-- INFORMATION --
* * * * * * * * *

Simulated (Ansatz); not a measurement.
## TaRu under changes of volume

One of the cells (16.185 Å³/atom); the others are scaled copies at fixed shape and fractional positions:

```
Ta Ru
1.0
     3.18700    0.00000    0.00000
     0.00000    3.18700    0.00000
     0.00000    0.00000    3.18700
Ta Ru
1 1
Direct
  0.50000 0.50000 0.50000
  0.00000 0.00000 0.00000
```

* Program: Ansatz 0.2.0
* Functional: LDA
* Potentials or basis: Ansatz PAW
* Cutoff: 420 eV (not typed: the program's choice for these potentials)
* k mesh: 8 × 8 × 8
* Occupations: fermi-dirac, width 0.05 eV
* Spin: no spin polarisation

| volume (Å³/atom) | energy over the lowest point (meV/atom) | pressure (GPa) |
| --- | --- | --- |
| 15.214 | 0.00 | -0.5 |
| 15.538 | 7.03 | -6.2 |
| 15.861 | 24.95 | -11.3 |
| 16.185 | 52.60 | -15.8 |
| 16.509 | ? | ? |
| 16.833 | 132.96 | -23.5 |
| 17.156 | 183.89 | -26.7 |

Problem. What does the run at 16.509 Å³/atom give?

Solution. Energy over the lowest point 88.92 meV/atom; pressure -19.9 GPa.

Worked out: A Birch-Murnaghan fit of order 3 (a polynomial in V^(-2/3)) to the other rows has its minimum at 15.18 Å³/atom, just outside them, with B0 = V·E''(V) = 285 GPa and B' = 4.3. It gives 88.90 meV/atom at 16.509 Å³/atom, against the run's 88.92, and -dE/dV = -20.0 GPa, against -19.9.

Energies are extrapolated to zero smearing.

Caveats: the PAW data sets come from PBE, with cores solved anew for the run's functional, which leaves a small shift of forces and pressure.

* * * * * * * * *

Copy exactly the opening line of the material, the line bearing "basis: Ansatz PAW", and every line between them. Include nothing else.

-- ANSWER BOX --
Simulated (Ansatz); not a measurement.
## TaRu under changes of volume

One of the cells (16.185 Å³/atom); the others are scaled copies at fixed shape and fractional positions:

```
Ta Ru
1.0
     3.18700    0.00000    0.00000
     0.00000    3.18700    0.00000
     0.00000    0.00000    3.18700
Ta Ru
1 1
Direct
  0.50000 0.50000 0.50000
  0.00000 0.00000 0.00000
```

* Program: Ansatz 0.2.0
* Functional: LDA
* Potentials or basis: Ansatz PAW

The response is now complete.